Work order >>
Would you please retype, exactly, the lines of the listing below between the line with "CCSD(T)/def2-SVP | −75.7 | −12.0 |" and the line with "limit | −63.7 | 0.0 |", inclusive?

Given information >>
%%

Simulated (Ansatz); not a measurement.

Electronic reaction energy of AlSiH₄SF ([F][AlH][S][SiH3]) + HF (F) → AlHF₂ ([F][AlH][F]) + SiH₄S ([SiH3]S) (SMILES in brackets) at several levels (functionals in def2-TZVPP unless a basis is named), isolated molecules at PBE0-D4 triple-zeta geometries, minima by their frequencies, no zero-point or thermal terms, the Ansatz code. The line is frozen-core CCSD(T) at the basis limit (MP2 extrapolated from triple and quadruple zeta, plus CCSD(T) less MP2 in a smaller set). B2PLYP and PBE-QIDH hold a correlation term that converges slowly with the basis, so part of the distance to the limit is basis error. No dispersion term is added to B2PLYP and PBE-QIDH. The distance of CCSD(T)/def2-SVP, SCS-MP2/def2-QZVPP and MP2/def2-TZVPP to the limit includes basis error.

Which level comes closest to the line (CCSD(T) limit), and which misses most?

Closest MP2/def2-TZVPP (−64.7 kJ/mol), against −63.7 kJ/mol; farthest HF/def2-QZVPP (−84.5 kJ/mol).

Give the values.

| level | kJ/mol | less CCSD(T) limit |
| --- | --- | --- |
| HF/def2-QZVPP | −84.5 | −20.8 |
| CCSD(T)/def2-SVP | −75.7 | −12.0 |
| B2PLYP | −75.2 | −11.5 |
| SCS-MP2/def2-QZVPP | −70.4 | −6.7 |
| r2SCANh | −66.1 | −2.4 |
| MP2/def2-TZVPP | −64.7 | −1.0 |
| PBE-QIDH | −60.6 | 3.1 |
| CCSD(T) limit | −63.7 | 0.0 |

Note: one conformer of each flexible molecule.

%%

Solution >>
| CCSD(T)/def2-SVP | −75.7 | −12.0 |
| B2PLYP | −75.2 | −11.5 |
| SCS-MP2/def2-QZVPP | −70.4 | −6.7 |
| r2SCANh | −66.1 | −2.4 |
| MP2/def2-TZVPP | −64.7 | −1.0 |
| PBE-QIDH | −60.6 | 3.1 |
| CCSD(T) limit | −63.7 | 0.0 |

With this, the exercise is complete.